▶ **Work instruction**
Reproduce exactly the opening lines of the listing, stopping after the line that contains "All numbers below" and including it.

▶ **Information shown**
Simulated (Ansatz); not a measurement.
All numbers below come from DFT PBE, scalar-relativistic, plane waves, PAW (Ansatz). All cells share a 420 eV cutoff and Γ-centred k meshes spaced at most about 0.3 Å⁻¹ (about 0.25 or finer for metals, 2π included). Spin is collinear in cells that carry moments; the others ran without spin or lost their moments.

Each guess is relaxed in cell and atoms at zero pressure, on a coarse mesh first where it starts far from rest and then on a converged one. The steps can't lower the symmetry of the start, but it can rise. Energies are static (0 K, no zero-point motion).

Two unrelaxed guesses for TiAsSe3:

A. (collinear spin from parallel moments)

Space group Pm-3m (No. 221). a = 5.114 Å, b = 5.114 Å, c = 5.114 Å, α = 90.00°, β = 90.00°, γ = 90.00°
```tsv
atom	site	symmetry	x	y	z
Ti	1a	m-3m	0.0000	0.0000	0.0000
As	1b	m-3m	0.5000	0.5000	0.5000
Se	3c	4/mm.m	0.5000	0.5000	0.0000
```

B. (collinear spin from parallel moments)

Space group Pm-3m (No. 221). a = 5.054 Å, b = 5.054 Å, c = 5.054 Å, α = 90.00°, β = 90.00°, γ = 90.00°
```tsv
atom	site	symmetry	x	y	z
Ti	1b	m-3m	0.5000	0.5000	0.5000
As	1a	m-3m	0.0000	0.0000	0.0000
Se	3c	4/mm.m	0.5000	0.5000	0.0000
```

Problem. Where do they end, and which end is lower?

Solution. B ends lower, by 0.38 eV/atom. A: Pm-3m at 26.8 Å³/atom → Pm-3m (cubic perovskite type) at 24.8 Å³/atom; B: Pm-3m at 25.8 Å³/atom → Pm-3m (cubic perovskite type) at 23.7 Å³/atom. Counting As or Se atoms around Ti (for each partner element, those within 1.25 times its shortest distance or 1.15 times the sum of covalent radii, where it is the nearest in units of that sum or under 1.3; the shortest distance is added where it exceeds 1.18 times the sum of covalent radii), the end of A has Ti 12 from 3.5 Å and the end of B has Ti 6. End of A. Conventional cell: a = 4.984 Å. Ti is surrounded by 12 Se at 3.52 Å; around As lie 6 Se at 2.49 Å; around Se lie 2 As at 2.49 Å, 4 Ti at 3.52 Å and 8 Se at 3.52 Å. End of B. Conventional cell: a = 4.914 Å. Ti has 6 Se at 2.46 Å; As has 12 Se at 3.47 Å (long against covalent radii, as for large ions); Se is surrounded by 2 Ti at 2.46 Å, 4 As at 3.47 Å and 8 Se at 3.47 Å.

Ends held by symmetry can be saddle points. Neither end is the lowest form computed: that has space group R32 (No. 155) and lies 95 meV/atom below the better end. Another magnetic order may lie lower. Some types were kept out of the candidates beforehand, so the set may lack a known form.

▶ **Answer section**
Simulated (Ansatz); not a measurement.
All numbers below come from DFT PBE, scalar-relativistic, plane waves, PAW (Ansatz). All cells share a 420 eV cutoff and Γ-centred k meshes spaced at most about 0.3 Å⁻¹ (about 0.25 or finer for metals, 2π included). Spin is collinear in cells that carry moments; the others ran without spin or lost their moments.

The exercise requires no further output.